(Stored data Opens)

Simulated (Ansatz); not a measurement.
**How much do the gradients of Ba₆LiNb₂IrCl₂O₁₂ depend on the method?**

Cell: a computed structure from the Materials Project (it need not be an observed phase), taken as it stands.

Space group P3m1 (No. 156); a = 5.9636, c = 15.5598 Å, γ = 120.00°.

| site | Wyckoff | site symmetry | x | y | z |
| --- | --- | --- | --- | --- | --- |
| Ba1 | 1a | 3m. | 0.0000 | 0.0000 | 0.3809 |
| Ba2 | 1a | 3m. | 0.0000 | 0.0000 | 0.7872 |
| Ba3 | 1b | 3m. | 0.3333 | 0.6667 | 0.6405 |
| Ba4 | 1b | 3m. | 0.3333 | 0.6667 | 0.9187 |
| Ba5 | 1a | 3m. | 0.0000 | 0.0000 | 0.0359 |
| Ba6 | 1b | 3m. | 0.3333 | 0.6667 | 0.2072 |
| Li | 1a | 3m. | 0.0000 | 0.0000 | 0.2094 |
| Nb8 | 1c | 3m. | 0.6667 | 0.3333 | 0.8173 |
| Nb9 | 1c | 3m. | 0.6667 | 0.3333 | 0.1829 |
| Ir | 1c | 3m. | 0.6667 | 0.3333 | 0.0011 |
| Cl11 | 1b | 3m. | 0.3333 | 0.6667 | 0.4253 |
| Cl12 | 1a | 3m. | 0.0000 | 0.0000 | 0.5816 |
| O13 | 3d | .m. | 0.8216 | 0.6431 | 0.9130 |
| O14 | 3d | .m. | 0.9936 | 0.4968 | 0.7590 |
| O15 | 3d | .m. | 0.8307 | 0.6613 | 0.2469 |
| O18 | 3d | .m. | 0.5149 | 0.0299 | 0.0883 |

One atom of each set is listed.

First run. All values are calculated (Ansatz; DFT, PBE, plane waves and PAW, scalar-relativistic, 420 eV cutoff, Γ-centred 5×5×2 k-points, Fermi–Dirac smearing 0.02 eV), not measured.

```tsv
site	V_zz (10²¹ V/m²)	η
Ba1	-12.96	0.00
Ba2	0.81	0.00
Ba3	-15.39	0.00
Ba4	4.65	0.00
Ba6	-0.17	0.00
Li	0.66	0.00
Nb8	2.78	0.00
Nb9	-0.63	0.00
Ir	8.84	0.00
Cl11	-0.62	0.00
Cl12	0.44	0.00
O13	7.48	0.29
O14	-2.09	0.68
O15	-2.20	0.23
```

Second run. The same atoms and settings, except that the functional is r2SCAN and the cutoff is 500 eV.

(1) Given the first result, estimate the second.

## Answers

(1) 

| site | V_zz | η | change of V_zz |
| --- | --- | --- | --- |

(Stored data Closes)

__Required action__
Out of the entries above, write out only the lines between the line holding "0.0000 | 0.7872 |" and the line holding "0.6667 | 0.2072 |", inclusive, each exactly as given.

__Exercise result__
| Ba2 | 1a | 3m. | 0.0000 | 0.0000 | 0.7872 |
| Ba3 | 1b | 3m. | 0.3333 | 0.6667 | 0.6405 |
| Ba4 | 1b | 3m. | 0.3333 | 0.6667 | 0.9187 |
| Ba5 | 1a | 3m. | 0.0000 | 0.0000 | 0.0359 |
| Ba6 | 1b | 3m. | 0.3333 | 0.6667 | 0.2072 |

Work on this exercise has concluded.